+++ Provided records +++
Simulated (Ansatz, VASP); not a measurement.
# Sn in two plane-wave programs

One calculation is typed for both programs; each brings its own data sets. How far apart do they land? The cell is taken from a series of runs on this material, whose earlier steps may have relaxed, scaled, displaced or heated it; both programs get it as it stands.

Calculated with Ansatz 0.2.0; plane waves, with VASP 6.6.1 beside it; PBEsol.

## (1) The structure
+++

▶ Brief: Your task is to output the full set of records exactly as presented.

▶ Exercise result:
Simulated (Ansatz, VASP); not a measurement.
# Sn in two plane-wave programs

One calculation is typed for both programs; each brings its own data sets. How far apart do they land? The cell is taken from a series of runs on this material, whose earlier steps may have relaxed, scaled, displaced or heated it; both programs get it as it stands.

Calculated with Ansatz 0.2.0; plane waves, with VASP 6.6.1 beside it; PBEsol.

## (1) The structure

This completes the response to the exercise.